= = = = = = =

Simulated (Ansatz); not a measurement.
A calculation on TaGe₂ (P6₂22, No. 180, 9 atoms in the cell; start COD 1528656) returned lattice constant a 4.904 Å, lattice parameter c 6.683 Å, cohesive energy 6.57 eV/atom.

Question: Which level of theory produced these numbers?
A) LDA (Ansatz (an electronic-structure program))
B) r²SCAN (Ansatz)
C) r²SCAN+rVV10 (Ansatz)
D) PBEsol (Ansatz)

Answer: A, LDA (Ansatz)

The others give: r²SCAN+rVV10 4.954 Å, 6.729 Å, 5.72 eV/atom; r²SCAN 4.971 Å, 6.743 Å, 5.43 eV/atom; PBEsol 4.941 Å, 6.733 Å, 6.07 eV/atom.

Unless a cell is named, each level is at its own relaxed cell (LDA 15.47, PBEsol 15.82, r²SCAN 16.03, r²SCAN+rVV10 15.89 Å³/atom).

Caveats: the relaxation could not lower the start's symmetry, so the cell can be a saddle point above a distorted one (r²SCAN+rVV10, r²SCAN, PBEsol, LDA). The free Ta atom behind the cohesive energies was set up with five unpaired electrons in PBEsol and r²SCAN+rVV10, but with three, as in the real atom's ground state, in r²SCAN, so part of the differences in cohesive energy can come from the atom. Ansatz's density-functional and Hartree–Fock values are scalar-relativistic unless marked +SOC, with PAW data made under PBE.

= = = = = = =

Required action: Please give an exact copy of the lines above, beginning with the line containing "C) r²SCAN+rVV10 (Ansatz)" and running through the line containing "Unless a cell", and of no other lines.

Your solution:
C) r²SCAN+rVV10 (Ansatz)
D) PBEsol (Ansatz)

Answer: A, LDA (Ansatz)

The others give: r²SCAN+rVV10 4.954 Å, 6.729 Å, 5.72 eV/atom; r²SCAN 4.971 Å, 6.743 Å, 5.43 eV/atom; PBEsol 4.941 Å, 6.733 Å, 6.07 eV/atom.

Unless a cell is named, each level is at its own relaxed cell (LDA 15.47, PBEsol 15.82, r²SCAN 16.03, r²SCAN+rVV10 15.89 Å³/atom).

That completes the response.